■ REQUIRED ACTION
Will you return, word for word, only the lines from the top of the data below down to and including the one with "In this model"?

■ DATASET EXTRACT
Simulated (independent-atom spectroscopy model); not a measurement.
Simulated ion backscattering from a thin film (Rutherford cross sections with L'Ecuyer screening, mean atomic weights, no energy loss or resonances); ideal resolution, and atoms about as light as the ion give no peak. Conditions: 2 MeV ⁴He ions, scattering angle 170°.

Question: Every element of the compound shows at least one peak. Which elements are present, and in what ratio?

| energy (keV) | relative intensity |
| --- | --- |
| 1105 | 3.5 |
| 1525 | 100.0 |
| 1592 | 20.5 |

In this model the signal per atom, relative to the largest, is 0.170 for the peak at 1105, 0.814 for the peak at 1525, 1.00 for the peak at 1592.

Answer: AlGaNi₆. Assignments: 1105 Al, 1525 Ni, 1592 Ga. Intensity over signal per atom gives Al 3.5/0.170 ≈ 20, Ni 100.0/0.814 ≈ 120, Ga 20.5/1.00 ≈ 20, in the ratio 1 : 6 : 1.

■ ANSWER SPACE
Simulated (independent-atom spectroscopy model); not a measurement.
Simulated ion backscattering from a thin film (Rutherford cross sections with L'Ecuyer screening, mean atomic weights, no energy loss or resonances); ideal resolution, and atoms about as light as the ion give no peak. Conditions: 2 MeV ⁴He ions, scattering angle 170°.

Question: Every element of the compound shows at least one peak. Which elements are present, and in what ratio?

| energy (keV) | relative intensity |
| --- | --- |
| 1105 | 3.5 |
| 1525 | 100.0 |
| 1592 | 20.5 |

In this model the signal per atom, relative to the largest, is 0.170 for the peak at 1105, 0.814 for the peak at 1525, 1.00 for the peak at 1592.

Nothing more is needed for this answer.